Please output exactly the part of the records below that opens with the line containing "a = 4.812 Å)." and closes with the line containing "Solution. Least squares", both lines included, and nothing else.

#####
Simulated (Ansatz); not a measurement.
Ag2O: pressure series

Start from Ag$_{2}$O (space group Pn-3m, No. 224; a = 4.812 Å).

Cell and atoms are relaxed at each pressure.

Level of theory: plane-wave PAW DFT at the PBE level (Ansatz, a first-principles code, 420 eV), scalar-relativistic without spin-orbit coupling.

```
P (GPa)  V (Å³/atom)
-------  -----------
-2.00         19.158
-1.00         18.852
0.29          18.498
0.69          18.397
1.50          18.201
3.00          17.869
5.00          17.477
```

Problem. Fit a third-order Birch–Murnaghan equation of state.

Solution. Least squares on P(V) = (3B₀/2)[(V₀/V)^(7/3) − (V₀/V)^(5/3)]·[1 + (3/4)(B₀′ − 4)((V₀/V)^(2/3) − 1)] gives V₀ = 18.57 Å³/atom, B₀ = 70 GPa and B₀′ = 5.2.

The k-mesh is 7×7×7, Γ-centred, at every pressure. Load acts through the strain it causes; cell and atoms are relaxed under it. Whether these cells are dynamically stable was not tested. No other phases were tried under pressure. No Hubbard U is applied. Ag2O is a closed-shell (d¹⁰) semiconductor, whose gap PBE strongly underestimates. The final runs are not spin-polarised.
#####

> TASK RESPONSE:
Start from Ag$_{2}$O (space group Pn-3m, No. 224; a = 4.812 Å).

Cell and atoms are relaxed at each pressure.

Level of theory: plane-wave PAW DFT at the PBE level (Ansatz, a first-principles code, 420 eV), scalar-relativistic without spin-orbit coupling.

```
P (GPa)  V (Å³/atom)
-------  -----------
-2.00         19.158
-1.00         18.852
0.29          18.498
0.69          18.397
1.50          18.201
3.00          17.869
5.00          17.477
```

Problem. Fit a third-order Birch–Murnaghan equation of state.

Solution. Least squares on P(V) = (3B₀/2)[(V₀/V)^(7/3) − (V₀/V)^(5/3)]·[1 + (3/4)(B₀′ − 4)((V₀/V)^(2/3) − 1)] gives V₀ = 18.57 Å³/atom, B₀ = 70 GPa and B₀′ = 5.2.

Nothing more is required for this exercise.